╭──

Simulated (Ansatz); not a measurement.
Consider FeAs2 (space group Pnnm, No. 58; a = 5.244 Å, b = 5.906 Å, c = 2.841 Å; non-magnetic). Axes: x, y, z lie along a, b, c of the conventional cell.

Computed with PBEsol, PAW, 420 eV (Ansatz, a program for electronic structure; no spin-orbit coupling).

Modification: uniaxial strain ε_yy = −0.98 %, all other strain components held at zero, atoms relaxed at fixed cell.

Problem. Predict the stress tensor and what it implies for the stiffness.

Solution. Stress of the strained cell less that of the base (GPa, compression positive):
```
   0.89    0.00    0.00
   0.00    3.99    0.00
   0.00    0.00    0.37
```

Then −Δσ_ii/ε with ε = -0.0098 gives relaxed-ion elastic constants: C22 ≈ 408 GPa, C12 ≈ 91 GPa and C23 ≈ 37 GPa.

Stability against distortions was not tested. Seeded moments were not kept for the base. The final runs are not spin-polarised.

╰──

Whatever the entries above contain, reproduce all of them exactly.

Simulated (Ansatz); not a measurement.
Consider FeAs2 (space group Pnnm, No. 58; a = 5.244 Å, b = 5.906 Å, c = 2.841 Å; non-magnetic). Axes: x, y, z lie along a, b, c of the conventional cell.

Computed with PBEsol, PAW, 420 eV (Ansatz, a program for electronic structure; no spin-orbit coupling).

Modification: uniaxial strain ε_yy = −0.98 %, all other strain components held at zero, atoms relaxed at fixed cell.

Problem. Predict the stress tensor and what it implies for the stiffness.

Solution. Stress of the strained cell less that of the base (GPa, compression positive):
```
   0.89    0.00    0.00
   0.00    3.99    0.00
   0.00    0.00    0.37
```

Then −Δσ_ii/ε with ε = -0.0098 gives relaxed-ion elastic constants: C22 ≈ 408 GPa, C12 ≈ 91 GPa and C23 ≈ 37 GPa.

Stability against distortions was not tested. Seeded moments were not kept for the base. The final runs are not spin-polarised.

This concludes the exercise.